:: EXCERPTED DATA ::
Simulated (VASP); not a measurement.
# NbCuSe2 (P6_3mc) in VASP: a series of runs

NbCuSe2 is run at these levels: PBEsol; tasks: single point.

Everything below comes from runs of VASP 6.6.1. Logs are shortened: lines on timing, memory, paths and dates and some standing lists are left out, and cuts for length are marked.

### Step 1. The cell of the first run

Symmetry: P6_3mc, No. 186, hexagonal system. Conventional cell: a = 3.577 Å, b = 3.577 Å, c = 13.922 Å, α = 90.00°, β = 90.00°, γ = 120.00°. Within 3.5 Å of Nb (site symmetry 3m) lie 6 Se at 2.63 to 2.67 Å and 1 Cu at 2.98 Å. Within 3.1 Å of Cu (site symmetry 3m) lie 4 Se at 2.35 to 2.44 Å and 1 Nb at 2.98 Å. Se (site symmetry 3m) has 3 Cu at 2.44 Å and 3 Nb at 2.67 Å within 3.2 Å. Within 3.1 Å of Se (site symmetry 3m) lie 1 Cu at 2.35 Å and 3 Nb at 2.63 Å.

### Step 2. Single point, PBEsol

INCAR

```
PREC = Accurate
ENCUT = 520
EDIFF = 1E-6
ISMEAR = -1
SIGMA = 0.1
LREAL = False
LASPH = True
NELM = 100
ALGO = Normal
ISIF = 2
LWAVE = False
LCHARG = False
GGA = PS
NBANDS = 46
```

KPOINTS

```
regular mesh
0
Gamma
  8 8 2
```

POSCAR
:::

§ **WORK INSTRUCTION**: For this exercise, output exactly the lines above from the line with "Everything below comes" to the line with "### Step 1. The cell of the first run", counting both, and leave out the rest.

§ **WRITTEN SOLUTION**:
Everything below comes from runs of VASP 6.6.1. Logs are shortened: lines on timing, memory, paths and dates and some standing lists are left out, and cuts for length are marked.

### Step 1. The cell of the first run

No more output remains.